• **WORK INSTRUCTION**:
Every line below should be repeated exactly as written.

• **INFORMATION PROVIDED**:
★ ★ ★ ★

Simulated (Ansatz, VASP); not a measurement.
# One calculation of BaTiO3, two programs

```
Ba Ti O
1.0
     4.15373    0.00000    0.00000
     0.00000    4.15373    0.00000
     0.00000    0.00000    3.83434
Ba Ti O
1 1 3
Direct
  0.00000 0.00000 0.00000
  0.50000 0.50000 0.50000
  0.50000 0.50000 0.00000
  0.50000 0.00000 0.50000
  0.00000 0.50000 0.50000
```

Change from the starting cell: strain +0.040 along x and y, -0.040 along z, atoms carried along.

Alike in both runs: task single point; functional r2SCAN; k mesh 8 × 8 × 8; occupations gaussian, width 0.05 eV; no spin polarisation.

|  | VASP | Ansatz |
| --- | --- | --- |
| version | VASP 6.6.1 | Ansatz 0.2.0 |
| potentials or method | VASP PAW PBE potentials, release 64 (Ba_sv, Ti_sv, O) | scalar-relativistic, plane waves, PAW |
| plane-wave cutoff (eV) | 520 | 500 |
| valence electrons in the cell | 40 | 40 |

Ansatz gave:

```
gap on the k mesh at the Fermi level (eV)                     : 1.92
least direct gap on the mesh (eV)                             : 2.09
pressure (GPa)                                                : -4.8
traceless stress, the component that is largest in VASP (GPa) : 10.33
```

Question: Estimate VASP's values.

★ ★ ★ ★

• **TASK RESPONSE**:
Simulated (Ansatz, VASP); not a measurement.
# One calculation of BaTiO3, two programs

```
Ba Ti O
1.0
     4.15373    0.00000    0.00000
     0.00000    4.15373    0.00000
     0.00000    0.00000    3.83434
Ba Ti O
1 1 3
Direct
  0.00000 0.00000 0.00000
  0.50000 0.50000 0.50000
  0.50000 0.50000 0.00000
  0.50000 0.00000 0.50000
  0.00000 0.50000 0.50000
```

Change from the starting cell: strain +0.040 along x and y, -0.040 along z, atoms carried along.

Alike in both runs: task single point; functional r2SCAN; k mesh 8 × 8 × 8; occupations gaussian, width 0.05 eV; no spin polarisation.

|  | VASP | Ansatz |
| --- | --- | --- |
| version | VASP 6.6.1 | Ansatz 0.2.0 |
| potentials or method | VASP PAW PBE potentials, release 64 (Ba_sv, Ti_sv, O) | scalar-relativistic, plane waves, PAW |
| plane-wave cutoff (eV) | 520 | 500 |
| valence electrons in the cell | 40 | 40 |

Ansatz gave:

```
gap on the k mesh at the Fermi level (eV)                     : 1.92
least direct gap on the mesh (eV)                             : 2.09
pressure (GPa)                                                : -4.8
traceless stress, the component that is largest in VASP (GPa) : 10.33
```

Question: Estimate VASP's values.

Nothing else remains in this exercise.